__Activity__: In the listing below, the answer starts at the line that has "In this model" and stops after the line that has "C. Er₁₄TePt₄"; please repeat that part exactly and nothing more.

__Excerpted records__:
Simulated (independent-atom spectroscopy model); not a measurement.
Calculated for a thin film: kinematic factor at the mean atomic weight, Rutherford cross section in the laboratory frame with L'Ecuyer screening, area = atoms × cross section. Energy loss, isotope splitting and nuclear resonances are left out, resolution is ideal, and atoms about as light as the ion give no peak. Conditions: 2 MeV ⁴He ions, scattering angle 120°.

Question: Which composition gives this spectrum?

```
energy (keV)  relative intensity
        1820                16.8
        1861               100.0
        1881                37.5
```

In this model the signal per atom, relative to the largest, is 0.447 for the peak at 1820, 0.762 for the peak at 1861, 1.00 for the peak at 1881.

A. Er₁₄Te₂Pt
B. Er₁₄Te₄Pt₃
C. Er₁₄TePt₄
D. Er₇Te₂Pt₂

__Task output__:
In this model the signal per atom, relative to the largest, is 0.447 for the peak at 1820, 0.762 for the peak at 1861, 1.00 for the peak at 1881.

A. Er₁₄Te₂Pt
B. Er₁₄Te₄Pt₃
C. Er₁₄TePt₄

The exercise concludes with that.